··· Raw data ···
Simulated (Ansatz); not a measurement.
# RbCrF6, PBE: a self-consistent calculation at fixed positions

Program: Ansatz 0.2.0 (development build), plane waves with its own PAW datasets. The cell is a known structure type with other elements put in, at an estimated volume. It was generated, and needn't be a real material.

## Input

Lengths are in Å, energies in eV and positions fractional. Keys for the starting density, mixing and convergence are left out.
···

**Work order**
Print the whole listing once more, exactly as it stands.

**Task response**
Simulated (Ansatz); not a measurement.
# RbCrF6, PBE: a self-consistent calculation at fixed positions

Program: Ansatz 0.2.0 (development build), plane waves with its own PAW datasets. The cell is a known structure type with other elements put in, at an estimated volume. It was generated, and needn't be a real material.

## Input

Lengths are in Å, energies in eV and positions fractional. Keys for the starting density, mixing and convergence are left out.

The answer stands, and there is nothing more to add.